***** Stored data *****

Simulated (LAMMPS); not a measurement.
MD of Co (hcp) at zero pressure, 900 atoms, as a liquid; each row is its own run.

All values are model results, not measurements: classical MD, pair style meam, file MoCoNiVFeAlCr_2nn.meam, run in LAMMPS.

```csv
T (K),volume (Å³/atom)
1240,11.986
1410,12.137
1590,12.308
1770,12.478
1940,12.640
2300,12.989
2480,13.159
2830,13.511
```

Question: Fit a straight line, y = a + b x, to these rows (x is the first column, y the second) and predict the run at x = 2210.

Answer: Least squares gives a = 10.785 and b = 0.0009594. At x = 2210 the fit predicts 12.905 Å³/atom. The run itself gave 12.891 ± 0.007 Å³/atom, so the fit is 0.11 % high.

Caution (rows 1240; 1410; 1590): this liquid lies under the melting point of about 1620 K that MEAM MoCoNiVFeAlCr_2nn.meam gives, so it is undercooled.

*****

- _Exercise_
Set down the whole of the material, exactly.

- _Answer box_
Simulated (LAMMPS); not a measurement.
MD of Co (hcp) at zero pressure, 900 atoms, as a liquid; each row is its own run.

All values are model results, not measurements: classical MD, pair style meam, file MoCoNiVFeAlCr_2nn.meam, run in LAMMPS.

```csv
T (K),volume (Å³/atom)
1240,11.986
1410,12.137
1590,12.308
1770,12.478
1940,12.640
2300,12.989
2480,13.159
2830,13.511
```

Question: Fit a straight line, y = a + b x, to these rows (x is the first column, y the second) and predict the run at x = 2210.

Answer: Least squares gives a = 10.785 and b = 0.0009594. At x = 2210 the fit predicts 12.905 Å³/atom. The run itself gave 12.891 ± 0.007 Å³/atom, so the fit is 0.11 % high.

Caution (rows 1240; 1410; 1590): this liquid lies under the melting point of about 1620 K that MEAM MoCoNiVFeAlCr_2nn.meam gives, so it is undercooled.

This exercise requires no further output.